» WORK INSTRUCTION: Each entry below is to be printed verbatim.

» DATASET:
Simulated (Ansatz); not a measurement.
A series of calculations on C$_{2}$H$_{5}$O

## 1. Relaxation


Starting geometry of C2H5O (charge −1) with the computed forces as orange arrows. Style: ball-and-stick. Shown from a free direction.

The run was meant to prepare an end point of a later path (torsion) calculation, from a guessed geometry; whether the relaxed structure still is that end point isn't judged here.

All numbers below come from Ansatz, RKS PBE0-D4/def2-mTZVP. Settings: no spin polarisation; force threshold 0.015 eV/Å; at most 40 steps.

» EXERCISE ANSWER:
Simulated (Ansatz); not a measurement.
A series of calculations on C$_{2}$H$_{5}$O

## 1. Relaxation


Starting geometry of C2H5O (charge −1) with the computed forces as orange arrows. Style: ball-and-stick. Shown from a free direction.

The run was meant to prepare an end point of a later path (torsion) calculation, from a guessed geometry; whether the relaxed structure still is that end point isn't judged here.

All numbers below come from Ansatz, RKS PBE0-D4/def2-mTZVP. Settings: no spin polarisation; force threshold 0.015 eV/Å; at most 40 steps.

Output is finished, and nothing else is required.